====== Data supplied ======

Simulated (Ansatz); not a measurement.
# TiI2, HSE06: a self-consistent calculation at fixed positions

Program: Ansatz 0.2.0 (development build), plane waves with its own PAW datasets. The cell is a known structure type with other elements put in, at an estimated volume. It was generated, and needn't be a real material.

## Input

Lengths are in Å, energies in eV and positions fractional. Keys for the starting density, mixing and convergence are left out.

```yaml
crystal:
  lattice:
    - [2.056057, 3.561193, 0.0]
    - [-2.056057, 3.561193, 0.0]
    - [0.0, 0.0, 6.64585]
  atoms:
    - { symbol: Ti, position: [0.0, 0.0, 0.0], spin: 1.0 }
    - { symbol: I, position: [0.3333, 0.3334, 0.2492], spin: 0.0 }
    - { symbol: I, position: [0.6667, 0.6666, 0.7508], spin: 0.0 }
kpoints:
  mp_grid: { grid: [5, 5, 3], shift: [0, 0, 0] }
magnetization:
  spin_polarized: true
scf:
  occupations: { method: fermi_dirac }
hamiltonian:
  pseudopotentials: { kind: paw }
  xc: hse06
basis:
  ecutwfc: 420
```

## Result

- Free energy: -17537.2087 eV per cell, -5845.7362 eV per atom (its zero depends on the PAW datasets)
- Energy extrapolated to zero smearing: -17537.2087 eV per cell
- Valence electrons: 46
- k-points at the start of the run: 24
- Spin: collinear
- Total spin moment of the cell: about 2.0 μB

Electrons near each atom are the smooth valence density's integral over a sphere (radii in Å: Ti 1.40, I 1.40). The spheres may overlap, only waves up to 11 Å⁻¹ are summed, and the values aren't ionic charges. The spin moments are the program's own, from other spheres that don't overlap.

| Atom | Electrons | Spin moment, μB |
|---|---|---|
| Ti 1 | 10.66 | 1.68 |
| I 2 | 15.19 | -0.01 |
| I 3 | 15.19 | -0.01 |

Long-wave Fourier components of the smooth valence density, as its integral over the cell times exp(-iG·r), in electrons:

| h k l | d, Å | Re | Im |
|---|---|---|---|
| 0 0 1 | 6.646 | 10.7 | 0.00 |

======

- **Action item**: From the top of the listing above, restate each line word for word up to and including the line with "moment, μB |"; add nothing else.

- **Task output**:
Simulated (Ansatz); not a measurement.
# TiI2, HSE06: a self-consistent calculation at fixed positions

Program: Ansatz 0.2.0 (development build), plane waves with its own PAW datasets. The cell is a known structure type with other elements put in, at an estimated volume. It was generated, and needn't be a real material.

## Input

Lengths are in Å, energies in eV and positions fractional. Keys for the starting density, mixing and convergence are left out.

```yaml
crystal:
  lattice:
    - [2.056057, 3.561193, 0.0]
    - [-2.056057, 3.561193, 0.0]
    - [0.0, 0.0, 6.64585]
  atoms:
    - { symbol: Ti, position: [0.0, 0.0, 0.0], spin: 1.0 }
    - { symbol: I, position: [0.3333, 0.3334, 0.2492], spin: 0.0 }
    - { symbol: I, position: [0.6667, 0.6666, 0.7508], spin: 0.0 }
kpoints:
  mp_grid: { grid: [5, 5, 3], shift: [0, 0, 0] }
magnetization:
  spin_polarized: true
scf:
  occupations: { method: fermi_dirac }
hamiltonian:
  pseudopotentials: { kind: paw }
  xc: hse06
basis:
  ecutwfc: 420
```

## Result

- Free energy: -17537.2087 eV per cell, -5845.7362 eV per atom (its zero depends on the PAW datasets)
- Energy extrapolated to zero smearing: -17537.2087 eV per cell
- Valence electrons: 46
- k-points at the start of the run: 24
- Spin: collinear
- Total spin moment of the cell: about 2.0 μB

Electrons near each atom are the smooth valence density's integral over a sphere (radii in Å: Ti 1.40, I 1.40). The spheres may overlap, only waves up to 11 Å⁻¹ are summed, and the values aren't ionic charges. The spin moments are the program's own, from other spheres that don't overlap.

| Atom | Electrons | Spin moment, μB |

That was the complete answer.